**Listed records:**
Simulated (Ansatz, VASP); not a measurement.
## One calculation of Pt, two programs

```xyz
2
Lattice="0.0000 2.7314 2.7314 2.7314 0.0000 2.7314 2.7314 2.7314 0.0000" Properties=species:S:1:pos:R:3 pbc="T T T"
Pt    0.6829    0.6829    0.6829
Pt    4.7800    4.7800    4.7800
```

**Work request:** Each line of the material is to be copied exactly.

**Written answer:**
Simulated (Ansatz, VASP); not a measurement.
## One calculation of Pt, two programs

```xyz
2
Lattice="0.0000 2.7314 2.7314 2.7314 0.0000 2.7314 2.7314 2.7314 0.0000" Properties=species:S:1:pos:R:3 pbc="T T T"
Pt    0.6829    0.6829    0.6829
Pt    4.7800    4.7800    4.7800
```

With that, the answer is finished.